┄┄┄┄┄┄┄┄┄┄┄┄┄┄┄┄┄┄┄┄
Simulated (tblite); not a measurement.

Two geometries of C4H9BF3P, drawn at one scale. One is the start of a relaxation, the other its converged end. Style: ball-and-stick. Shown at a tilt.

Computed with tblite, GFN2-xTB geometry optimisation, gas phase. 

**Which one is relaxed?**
┄┄┄┄┄┄┄┄┄┄┄┄┄┄┄┄┄┄┄┄

▶ Work item:
I need each line above reproduced exactly.

▶ Your solution:
Simulated (tblite); not a measurement.

Two geometries of C4H9BF3P, drawn at one scale. One is the start of a relaxation, the other its converged end. Style: ball-and-stick. Shown at a tilt.

Computed with tblite, GFN2-xTB geometry optimisation, gas phase. 

**Which one is relaxed?**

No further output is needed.